## DATA UNDER STUDY
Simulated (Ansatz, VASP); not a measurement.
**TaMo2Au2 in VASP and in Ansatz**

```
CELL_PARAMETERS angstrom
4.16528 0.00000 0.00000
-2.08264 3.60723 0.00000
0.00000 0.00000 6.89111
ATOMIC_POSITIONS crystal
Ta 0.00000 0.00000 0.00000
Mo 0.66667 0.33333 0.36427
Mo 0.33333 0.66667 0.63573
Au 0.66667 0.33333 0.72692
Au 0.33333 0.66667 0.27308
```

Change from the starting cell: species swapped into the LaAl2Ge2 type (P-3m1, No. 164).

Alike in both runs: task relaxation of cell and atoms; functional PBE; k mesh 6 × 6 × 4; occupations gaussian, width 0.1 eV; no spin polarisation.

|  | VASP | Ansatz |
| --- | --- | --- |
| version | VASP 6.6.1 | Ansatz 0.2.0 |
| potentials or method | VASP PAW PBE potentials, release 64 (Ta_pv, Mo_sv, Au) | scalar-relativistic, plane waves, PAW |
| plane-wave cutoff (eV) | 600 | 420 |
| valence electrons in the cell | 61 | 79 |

## WORK ORDER
Repeat the listing above without any change.

## RESPONSE
Simulated (Ansatz, VASP); not a measurement.
**TaMo2Au2 in VASP and in Ansatz**

```
CELL_PARAMETERS angstrom
4.16528 0.00000 0.00000
-2.08264 3.60723 0.00000
0.00000 0.00000 6.89111
ATOMIC_POSITIONS crystal
Ta 0.00000 0.00000 0.00000
Mo 0.66667 0.33333 0.36427
Mo 0.33333 0.66667 0.63573
Au 0.66667 0.33333 0.72692
Au 0.33333 0.66667 0.27308
```

Change from the starting cell: species swapped into the LaAl2Ge2 type (P-3m1, No. 164).

Alike in both runs: task relaxation of cell and atoms; functional PBE; k mesh 6 × 6 × 4; occupations gaussian, width 0.1 eV; no spin polarisation.

|  | VASP | Ansatz |
| --- | --- | --- |
| version | VASP 6.6.1 | Ansatz 0.2.0 |
| potentials or method | VASP PAW PBE potentials, release 64 (Ta_pv, Mo_sv, Au) | scalar-relativistic, plane waves, PAW |
| plane-wave cutoff (eV) | 600 | 420 |
| valence electrons in the cell | 61 | 79 |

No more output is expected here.